*Given information*.

————

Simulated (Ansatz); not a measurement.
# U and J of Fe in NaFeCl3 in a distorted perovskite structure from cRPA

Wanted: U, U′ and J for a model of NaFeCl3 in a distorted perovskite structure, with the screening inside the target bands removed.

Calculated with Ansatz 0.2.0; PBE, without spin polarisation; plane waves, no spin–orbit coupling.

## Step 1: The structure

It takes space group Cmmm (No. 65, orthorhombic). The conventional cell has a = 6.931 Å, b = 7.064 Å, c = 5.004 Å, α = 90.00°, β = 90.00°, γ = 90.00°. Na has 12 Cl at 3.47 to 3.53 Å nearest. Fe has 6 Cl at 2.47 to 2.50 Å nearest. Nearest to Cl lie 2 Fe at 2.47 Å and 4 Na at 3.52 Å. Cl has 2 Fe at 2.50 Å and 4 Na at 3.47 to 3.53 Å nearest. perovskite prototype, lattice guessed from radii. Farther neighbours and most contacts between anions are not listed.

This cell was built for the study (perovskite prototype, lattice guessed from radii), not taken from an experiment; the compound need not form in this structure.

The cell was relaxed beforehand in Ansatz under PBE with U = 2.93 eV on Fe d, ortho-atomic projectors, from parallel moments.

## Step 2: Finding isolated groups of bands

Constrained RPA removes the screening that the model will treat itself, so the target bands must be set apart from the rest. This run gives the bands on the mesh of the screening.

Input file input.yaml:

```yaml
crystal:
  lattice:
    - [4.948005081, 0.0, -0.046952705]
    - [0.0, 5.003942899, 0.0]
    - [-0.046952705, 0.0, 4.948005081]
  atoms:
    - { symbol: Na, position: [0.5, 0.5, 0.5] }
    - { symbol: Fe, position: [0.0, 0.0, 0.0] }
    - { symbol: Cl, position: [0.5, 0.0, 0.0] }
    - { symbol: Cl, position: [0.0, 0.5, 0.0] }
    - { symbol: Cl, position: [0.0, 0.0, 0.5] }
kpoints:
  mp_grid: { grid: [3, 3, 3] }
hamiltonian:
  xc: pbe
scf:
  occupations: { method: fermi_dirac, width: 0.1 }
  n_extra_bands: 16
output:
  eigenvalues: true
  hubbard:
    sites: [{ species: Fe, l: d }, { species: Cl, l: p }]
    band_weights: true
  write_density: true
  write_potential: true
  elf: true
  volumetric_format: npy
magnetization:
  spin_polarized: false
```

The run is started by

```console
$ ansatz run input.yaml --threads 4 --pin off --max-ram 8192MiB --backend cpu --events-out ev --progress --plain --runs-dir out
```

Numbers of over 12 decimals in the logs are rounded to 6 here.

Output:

————

*Assigned task*.
Begin at the line that has "## Step 1: The structure" in the entries above; stop after the line that has "This cell was". Transcribe exactly those lines and no others.

*Answer box*.
## Step 1: The structure

It takes space group Cmmm (No. 65, orthorhombic). The conventional cell has a = 6.931 Å, b = 7.064 Å, c = 5.004 Å, α = 90.00°, β = 90.00°, γ = 90.00°. Na has 12 Cl at 3.47 to 3.53 Å nearest. Fe has 6 Cl at 2.47 to 2.50 Å nearest. Nearest to Cl lie 2 Fe at 2.47 Å and 4 Na at 3.52 Å. Cl has 2 Fe at 2.50 Å and 4 Na at 3.47 to 3.53 Å nearest. perovskite prototype, lattice guessed from radii. Farther neighbours and most contacts between anions are not listed.

This cell was built for the study (perovskite prototype, lattice guessed from radii), not taken from an experiment; the compound need not form in this structure.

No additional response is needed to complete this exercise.